(Record extracts)
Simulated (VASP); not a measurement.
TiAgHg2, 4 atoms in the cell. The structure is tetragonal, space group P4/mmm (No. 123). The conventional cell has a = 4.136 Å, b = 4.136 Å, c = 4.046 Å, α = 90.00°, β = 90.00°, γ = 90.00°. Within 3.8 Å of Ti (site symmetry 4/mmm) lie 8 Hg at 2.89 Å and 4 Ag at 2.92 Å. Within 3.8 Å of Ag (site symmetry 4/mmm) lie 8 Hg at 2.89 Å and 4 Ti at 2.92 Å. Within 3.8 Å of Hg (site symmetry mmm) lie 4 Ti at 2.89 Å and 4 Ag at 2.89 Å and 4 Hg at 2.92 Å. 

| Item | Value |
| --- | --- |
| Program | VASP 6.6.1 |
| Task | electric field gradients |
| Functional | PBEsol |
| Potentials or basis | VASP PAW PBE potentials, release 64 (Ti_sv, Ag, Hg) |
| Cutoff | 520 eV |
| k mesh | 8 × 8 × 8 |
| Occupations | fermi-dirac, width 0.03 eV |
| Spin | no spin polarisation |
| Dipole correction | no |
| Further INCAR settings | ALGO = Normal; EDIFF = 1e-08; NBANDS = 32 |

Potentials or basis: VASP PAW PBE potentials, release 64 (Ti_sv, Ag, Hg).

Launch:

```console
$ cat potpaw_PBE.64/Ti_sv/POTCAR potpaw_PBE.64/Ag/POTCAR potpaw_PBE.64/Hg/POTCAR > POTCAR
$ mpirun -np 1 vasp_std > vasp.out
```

(Exercise) Beginning with the very first line of the records above, please retype each line through the one that has "VASP 6.6.1 |", and add nothing.

(Result)
Simulated (VASP); not a measurement.
TiAgHg2, 4 atoms in the cell. The structure is tetragonal, space group P4/mmm (No. 123). The conventional cell has a = 4.136 Å, b = 4.136 Å, c = 4.046 Å, α = 90.00°, β = 90.00°, γ = 90.00°. Within 3.8 Å of Ti (site symmetry 4/mmm) lie 8 Hg at 2.89 Å and 4 Ag at 2.92 Å. Within 3.8 Å of Ag (site symmetry 4/mmm) lie 8 Hg at 2.89 Å and 4 Ti at 2.92 Å. Within 3.8 Å of Hg (site symmetry mmm) lie 4 Ti at 2.89 Å and 4 Ag at 2.89 Å and 4 Hg at 2.92 Å. 

| Item | Value |
| --- | --- |
| Program | VASP 6.6.1 |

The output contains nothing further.